=== Section Start ===

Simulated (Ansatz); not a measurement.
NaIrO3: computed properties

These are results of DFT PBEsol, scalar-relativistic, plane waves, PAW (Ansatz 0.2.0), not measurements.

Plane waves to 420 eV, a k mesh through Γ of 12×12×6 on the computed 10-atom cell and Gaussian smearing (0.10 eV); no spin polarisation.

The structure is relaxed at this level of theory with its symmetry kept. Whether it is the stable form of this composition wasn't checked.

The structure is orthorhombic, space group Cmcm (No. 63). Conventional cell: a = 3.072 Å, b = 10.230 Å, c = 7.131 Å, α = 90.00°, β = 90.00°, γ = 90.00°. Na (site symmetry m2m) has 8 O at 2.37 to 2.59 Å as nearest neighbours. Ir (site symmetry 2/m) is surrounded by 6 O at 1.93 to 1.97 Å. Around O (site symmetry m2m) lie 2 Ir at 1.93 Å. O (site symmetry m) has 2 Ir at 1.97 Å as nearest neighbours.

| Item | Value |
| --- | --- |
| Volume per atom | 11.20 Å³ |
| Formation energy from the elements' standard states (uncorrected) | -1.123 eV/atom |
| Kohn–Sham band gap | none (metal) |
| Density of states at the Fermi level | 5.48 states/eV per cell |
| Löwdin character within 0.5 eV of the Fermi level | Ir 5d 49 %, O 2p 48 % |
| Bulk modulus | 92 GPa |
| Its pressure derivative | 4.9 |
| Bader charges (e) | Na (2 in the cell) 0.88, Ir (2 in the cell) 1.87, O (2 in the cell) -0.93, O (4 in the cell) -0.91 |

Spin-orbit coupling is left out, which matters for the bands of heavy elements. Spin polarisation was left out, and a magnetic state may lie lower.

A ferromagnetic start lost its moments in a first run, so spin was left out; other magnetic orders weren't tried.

=== Section End ===

■ Work order: Output exactly the span of lines beginning at the first line of the records and ending at the line that holds "The structure is relaxed", inclusive, with no other text.

■ Written solution:
Simulated (Ansatz); not a measurement.
NaIrO3: computed properties

These are results of DFT PBEsol, scalar-relativistic, plane waves, PAW (Ansatz 0.2.0), not measurements.

Plane waves to 420 eV, a k mesh through Γ of 12×12×6 on the computed 10-atom cell and Gaussian smearing (0.10 eV); no spin polarisation.

The structure is relaxed at this level of theory with its symmetry kept. Whether it is the stable form of this composition wasn't checked.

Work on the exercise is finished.